-- Material supplied follows --

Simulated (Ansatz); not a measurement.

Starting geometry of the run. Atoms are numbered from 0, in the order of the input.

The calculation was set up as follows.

-- Material supplied concluded --

• _Activity_
All of the material needs to be reproduced exactly as it reads.

• _Task output_
Simulated (Ansatz); not a measurement.

Starting geometry of the run. Atoms are numbered from 0, in the order of the input.

The calculation was set up as follows.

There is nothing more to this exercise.